Begin at the top of the following data. Copy each line exactly until you have copied the line containing "Problem. And its energy and gap?".

****************************************

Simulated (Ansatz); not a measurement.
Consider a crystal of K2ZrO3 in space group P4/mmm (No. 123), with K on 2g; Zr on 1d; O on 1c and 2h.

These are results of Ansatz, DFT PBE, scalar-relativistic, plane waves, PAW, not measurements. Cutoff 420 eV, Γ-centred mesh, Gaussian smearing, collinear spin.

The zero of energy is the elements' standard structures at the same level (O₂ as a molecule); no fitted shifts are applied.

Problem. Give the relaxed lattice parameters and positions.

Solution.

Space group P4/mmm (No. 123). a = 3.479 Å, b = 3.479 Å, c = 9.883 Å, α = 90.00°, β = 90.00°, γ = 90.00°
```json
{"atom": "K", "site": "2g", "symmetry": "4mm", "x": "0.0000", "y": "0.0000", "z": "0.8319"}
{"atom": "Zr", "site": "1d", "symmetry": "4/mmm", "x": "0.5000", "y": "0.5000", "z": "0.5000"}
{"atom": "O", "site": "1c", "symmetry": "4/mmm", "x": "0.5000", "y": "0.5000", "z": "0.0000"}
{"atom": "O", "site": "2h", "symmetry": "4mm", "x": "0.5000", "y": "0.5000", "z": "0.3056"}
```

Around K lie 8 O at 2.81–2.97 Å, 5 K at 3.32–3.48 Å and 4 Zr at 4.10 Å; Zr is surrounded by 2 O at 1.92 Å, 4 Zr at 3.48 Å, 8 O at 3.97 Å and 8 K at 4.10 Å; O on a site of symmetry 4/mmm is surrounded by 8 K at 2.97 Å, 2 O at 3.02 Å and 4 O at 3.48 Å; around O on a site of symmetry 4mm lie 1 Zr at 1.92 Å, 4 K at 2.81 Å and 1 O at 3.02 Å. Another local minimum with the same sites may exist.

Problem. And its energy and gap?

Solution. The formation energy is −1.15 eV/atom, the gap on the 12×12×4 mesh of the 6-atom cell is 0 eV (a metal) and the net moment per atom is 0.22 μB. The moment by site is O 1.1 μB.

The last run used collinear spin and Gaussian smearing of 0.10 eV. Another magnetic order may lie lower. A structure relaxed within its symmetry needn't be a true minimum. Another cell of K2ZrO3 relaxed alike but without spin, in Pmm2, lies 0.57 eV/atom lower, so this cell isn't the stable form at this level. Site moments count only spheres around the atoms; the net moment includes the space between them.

****************************************

§ EXPECTED ANSWER
Simulated (Ansatz); not a measurement.
Consider a crystal of K2ZrO3 in space group P4/mmm (No. 123), with K on 2g; Zr on 1d; O on 1c and 2h.

These are results of Ansatz, DFT PBE, scalar-relativistic, plane waves, PAW, not measurements. Cutoff 420 eV, Γ-centred mesh, Gaussian smearing, collinear spin.

The zero of energy is the elements' standard structures at the same level (O₂ as a molecule); no fitted shifts are applied.

Problem. Give the relaxed lattice parameters and positions.

Solution.

Space group P4/mmm (No. 123). a = 3.479 Å, b = 3.479 Å, c = 9.883 Å, α = 90.00°, β = 90.00°, γ = 90.00°
```json
{"atom": "K", "site": "2g", "symmetry": "4mm", "x": "0.0000", "y": "0.0000", "z": "0.8319"}
{"atom": "Zr", "site": "1d", "symmetry": "4/mmm", "x": "0.5000", "y": "0.5000", "z": "0.5000"}
{"atom": "O", "site": "1c", "symmetry": "4/mmm", "x": "0.5000", "y": "0.5000", "z": "0.0000"}
{"atom": "O", "site": "2h", "symmetry": "4mm", "x": "0.5000", "y": "0.5000", "z": "0.3056"}
```

Around K lie 8 O at 2.81–2.97 Å, 5 K at 3.32–3.48 Å and 4 Zr at 4.10 Å; Zr is surrounded by 2 O at 1.92 Å, 4 Zr at 3.48 Å, 8 O at 3.97 Å and 8 K at 4.10 Å; O on a site of symmetry 4/mmm is surrounded by 8 K at 2.97 Å, 2 O at 3.02 Å and 4 O at 3.48 Å; around O on a site of symmetry 4mm lie 1 Zr at 1.92 Å, 4 K at 2.81 Å and 1 O at 3.02 Å. Another local minimum with the same sites may exist.

Problem. And its energy and gap?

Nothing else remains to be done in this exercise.